BRIEF: Lift out, unaltered, the lines of the material below between the line holding "The species is C2H4OSi." and the line holding "- dipole moment: 1.75 D", counting both.

SUPPLIED INFORMATION:
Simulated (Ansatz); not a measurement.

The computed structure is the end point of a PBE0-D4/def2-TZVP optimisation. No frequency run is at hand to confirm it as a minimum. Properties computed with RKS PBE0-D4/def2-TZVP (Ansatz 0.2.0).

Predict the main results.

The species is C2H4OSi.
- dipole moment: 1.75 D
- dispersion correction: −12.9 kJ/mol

TASK OUTPUT:
The species is C2H4OSi.
- dipole moment: 1.75 D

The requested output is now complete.